--- Given entries ---
-*-*-

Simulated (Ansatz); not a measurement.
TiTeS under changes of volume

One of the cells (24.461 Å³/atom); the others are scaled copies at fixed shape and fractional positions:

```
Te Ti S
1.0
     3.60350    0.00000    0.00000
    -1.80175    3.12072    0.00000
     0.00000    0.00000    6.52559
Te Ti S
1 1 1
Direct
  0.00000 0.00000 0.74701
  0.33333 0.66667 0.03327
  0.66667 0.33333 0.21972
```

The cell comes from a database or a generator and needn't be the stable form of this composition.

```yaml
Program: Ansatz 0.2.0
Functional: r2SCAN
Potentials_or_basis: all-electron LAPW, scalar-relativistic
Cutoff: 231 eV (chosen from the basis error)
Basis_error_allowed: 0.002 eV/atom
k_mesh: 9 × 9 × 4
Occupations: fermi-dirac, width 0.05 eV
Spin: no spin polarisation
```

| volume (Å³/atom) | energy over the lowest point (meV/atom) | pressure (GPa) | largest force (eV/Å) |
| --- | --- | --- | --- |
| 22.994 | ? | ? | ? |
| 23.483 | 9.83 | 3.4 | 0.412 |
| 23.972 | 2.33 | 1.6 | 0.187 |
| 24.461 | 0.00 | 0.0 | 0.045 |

-*-*-

--- Required action ---
Without any alteration, repeat each entry shown above.

--- Response box ---
Simulated (Ansatz); not a measurement.
TiTeS under changes of volume

One of the cells (24.461 Å³/atom); the others are scaled copies at fixed shape and fractional positions:

```
Te Ti S
1.0
     3.60350    0.00000    0.00000
    -1.80175    3.12072    0.00000
     0.00000    0.00000    6.52559
Te Ti S
1 1 1
Direct
  0.00000 0.00000 0.74701
  0.33333 0.66667 0.03327
  0.66667 0.33333 0.21972
```

The cell comes from a database or a generator and needn't be the stable form of this composition.

```yaml
Program: Ansatz 0.2.0
Functional: r2SCAN
Potentials_or_basis: all-electron LAPW, scalar-relativistic
Cutoff: 231 eV (chosen from the basis error)
Basis_error_allowed: 0.002 eV/atom
k_mesh: 9 × 9 × 4
Occupations: fermi-dirac, width 0.05 eV
Spin: no spin polarisation
```

| volume (Å³/atom) | energy over the lowest point (meV/atom) | pressure (GPa) | largest force (eV/Å) |
| --- | --- | --- | --- |
| 22.994 | ? | ? | ? |
| 23.483 | 9.83 | 3.4 | 0.412 |
| 23.972 | 2.33 | 1.6 | 0.187 |
| 24.461 | 0.00 | 0.0 | 0.045 |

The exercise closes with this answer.